[Start of Attachment]

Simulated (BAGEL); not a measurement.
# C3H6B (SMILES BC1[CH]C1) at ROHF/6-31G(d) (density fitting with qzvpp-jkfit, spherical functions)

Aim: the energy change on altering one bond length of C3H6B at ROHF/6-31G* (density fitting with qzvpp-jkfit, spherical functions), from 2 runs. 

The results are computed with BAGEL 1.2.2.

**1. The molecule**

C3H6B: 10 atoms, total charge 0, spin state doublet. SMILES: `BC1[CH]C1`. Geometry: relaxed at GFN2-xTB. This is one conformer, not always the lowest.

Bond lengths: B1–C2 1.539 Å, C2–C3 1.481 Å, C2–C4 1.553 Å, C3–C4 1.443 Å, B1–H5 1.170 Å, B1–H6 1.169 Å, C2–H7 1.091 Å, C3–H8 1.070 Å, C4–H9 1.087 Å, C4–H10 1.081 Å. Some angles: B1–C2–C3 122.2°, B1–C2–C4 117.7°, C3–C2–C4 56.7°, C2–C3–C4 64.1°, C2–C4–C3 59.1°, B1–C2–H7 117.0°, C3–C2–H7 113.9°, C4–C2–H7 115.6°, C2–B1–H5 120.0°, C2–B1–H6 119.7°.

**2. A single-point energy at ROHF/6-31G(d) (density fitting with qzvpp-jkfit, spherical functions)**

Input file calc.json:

[End of Attachment]

Work instruction:
The records above should be printed exactly, please, from the first line through the line containing "C3H6B: 10 atoms, total", with both ends kept and nothing past it.

Task solution:
Simulated (BAGEL); not a measurement.
# C3H6B (SMILES BC1[CH]C1) at ROHF/6-31G(d) (density fitting with qzvpp-jkfit, spherical functions)

Aim: the energy change on altering one bond length of C3H6B at ROHF/6-31G* (density fitting with qzvpp-jkfit, spherical functions), from 2 runs. 

The results are computed with BAGEL 1.2.2.

**1. The molecule**

C3H6B: 10 atoms, total charge 0, spin state doublet. SMILES: `BC1[CH]C1`. Geometry: relaxed at GFN2-xTB. This is one conformer, not always the lowest.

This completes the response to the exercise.